→ **Work item**: Quote only the lines from the top of the listing below down to and including the line with "Question: Are forces".

═══ Given entries ═══

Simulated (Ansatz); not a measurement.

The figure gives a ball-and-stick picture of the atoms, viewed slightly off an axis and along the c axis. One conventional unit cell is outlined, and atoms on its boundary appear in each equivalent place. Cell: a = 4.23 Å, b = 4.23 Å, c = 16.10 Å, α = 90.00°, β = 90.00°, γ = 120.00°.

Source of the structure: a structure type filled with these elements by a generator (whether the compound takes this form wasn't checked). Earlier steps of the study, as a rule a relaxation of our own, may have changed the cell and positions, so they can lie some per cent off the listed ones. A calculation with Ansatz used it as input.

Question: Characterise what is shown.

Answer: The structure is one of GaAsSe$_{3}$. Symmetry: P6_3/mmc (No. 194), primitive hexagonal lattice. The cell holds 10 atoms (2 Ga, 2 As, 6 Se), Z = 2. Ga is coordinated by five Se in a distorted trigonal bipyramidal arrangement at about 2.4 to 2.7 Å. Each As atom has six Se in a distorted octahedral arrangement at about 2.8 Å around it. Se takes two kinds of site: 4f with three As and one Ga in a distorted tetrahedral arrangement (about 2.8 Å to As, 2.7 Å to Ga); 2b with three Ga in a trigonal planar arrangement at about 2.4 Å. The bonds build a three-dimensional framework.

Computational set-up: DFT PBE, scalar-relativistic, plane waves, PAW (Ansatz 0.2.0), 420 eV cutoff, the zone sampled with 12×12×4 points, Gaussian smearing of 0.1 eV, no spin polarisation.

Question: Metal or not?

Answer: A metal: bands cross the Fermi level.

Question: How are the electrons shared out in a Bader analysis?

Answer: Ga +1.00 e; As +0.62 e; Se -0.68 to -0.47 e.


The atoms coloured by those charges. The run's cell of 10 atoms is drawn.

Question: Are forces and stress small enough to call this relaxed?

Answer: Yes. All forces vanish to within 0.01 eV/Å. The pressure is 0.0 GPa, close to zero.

═══

→ **Answer section**:
Simulated (Ansatz); not a measurement.

The figure gives a ball-and-stick picture of the atoms, viewed slightly off an axis and along the c axis. One conventional unit cell is outlined, and atoms on its boundary appear in each equivalent place. Cell: a = 4.23 Å, b = 4.23 Å, c = 16.10 Å, α = 90.00°, β = 90.00°, γ = 120.00°.

Source of the structure: a structure type filled with these elements by a generator (whether the compound takes this form wasn't checked). Earlier steps of the study, as a rule a relaxation of our own, may have changed the cell and positions, so they can lie some per cent off the listed ones. A calculation with Ansatz used it as input.

Question: Characterise what is shown.

Answer: The structure is one of GaAsSe$_{3}$. Symmetry: P6_3/mmc (No. 194), primitive hexagonal lattice. The cell holds 10 atoms (2 Ga, 2 As, 6 Se), Z = 2. Ga is coordinated by five Se in a distorted trigonal bipyramidal arrangement at about 2.4 to 2.7 Å. Each As atom has six Se in a distorted octahedral arrangement at about 2.8 Å around it. Se takes two kinds of site: 4f with three As and one Ga in a distorted tetrahedral arrangement (about 2.8 Å to As, 2.7 Å to Ga); 2b with three Ga in a trigonal planar arrangement at about 2.4 Å. The bonds build a three-dimensional framework.

Computational set-up: DFT PBE, scalar-relativistic, plane waves, PAW (Ansatz 0.2.0), 420 eV cutoff, the zone sampled with 12×12×4 points, Gaussian smearing of 0.1 eV, no spin polarisation.

Question: Metal or not?

Answer: A metal: bands cross the Fermi level.

Question: How are the electrons shared out in a Bader analysis?

Answer: Ga +1.00 e; As +0.62 e; Se -0.68 to -0.47 e.


The atoms coloured by those charges. The run's cell of 10 atoms is drawn.

Question: Are forces and stress small enough to call this relaxed?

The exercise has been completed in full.